*** Opening of Supplied data ***
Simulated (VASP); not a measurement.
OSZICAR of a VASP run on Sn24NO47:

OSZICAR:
*** Close of Supplied data ***

The answer must be the full listing, repeated exactly.

### Written solution
Simulated (VASP); not a measurement.
OSZICAR of a VASP run on Sn24NO47:

OSZICAR:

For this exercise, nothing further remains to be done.